DATA TO EXAMINE
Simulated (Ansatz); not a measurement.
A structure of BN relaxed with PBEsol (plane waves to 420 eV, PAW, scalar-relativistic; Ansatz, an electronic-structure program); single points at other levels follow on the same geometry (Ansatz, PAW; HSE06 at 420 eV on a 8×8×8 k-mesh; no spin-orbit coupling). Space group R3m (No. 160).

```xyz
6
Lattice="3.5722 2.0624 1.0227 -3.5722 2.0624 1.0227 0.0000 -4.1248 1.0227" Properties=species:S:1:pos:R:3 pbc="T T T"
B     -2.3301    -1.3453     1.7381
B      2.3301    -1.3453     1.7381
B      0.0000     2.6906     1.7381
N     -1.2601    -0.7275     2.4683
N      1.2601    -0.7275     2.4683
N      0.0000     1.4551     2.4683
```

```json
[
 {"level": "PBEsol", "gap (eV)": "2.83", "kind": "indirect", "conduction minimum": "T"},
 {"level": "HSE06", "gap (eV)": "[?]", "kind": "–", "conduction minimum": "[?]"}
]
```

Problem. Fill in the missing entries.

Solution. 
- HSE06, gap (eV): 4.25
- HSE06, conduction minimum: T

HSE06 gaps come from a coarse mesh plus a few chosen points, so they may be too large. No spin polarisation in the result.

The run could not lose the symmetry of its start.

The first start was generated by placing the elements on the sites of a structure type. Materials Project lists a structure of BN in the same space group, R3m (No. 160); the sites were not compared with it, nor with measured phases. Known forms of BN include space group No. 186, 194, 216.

ACTIVITY
In the entries above, the lines from the one bearing "HSE06 gaps come" up to and including the one bearing "The run could" should be transcribed exactly; no other line is wanted.

ANSWER BOX
HSE06 gaps come from a coarse mesh plus a few chosen points, so they may be too large. No spin polarisation in the result.

The run could not lose the symmetry of its start.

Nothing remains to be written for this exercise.